• Work instruction: Every entry must be repeated exactly in the answer.

- - - - -

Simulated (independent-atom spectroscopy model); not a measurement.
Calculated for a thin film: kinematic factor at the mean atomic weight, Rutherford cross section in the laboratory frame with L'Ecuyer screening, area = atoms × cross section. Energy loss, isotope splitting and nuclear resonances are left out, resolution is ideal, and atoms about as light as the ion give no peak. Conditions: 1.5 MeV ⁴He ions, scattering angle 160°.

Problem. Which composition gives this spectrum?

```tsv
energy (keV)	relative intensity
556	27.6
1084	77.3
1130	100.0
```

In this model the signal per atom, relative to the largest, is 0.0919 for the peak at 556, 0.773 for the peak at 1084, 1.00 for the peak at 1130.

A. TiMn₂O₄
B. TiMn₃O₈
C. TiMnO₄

- - - - -

• Task answer:
Simulated (independent-atom spectroscopy model); not a measurement.
Calculated for a thin film: kinematic factor at the mean atomic weight, Rutherford cross section in the laboratory frame with L'Ecuyer screening, area = atoms × cross section. Energy loss, isotope splitting and nuclear resonances are left out, resolution is ideal, and atoms about as light as the ion give no peak. Conditions: 1.5 MeV ⁴He ions, scattering angle 160°.

Problem. Which composition gives this spectrum?

```tsv
energy (keV)	relative intensity
556	27.6
1084	77.3
1130	100.0
```

In this model the signal per atom, relative to the largest, is 0.0919 for the peak at 556, 0.773 for the peak at 1084, 1.00 for the peak at 1130.

A. TiMn₂O₄
B. TiMn₃O₈
C. TiMnO₄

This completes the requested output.